GIVEN RECORDS:
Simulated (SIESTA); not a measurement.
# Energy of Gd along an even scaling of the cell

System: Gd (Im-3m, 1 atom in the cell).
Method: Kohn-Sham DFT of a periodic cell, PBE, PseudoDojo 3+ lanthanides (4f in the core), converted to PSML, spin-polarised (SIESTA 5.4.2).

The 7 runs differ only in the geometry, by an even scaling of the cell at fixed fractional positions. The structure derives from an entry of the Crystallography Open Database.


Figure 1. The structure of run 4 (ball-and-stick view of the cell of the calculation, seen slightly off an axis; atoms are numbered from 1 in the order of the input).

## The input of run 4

ACTIVITY: Each line of the listing is to be repeated exactly.

RESPONSE AREA:
Simulated (SIESTA); not a measurement.
# Energy of Gd along an even scaling of the cell

System: Gd (Im-3m, 1 atom in the cell).
Method: Kohn-Sham DFT of a periodic cell, PBE, PseudoDojo 3+ lanthanides (4f in the core), converted to PSML, spin-polarised (SIESTA 5.4.2).

The 7 runs differ only in the geometry, by an even scaling of the cell at fixed fractional positions. The structure derives from an entry of the Crystallography Open Database.


Figure 1. The structure of run 4 (ball-and-stick view of the cell of the calculation, seen slightly off an axis; atoms are numbered from 1 in the order of the input).

## The input of run 4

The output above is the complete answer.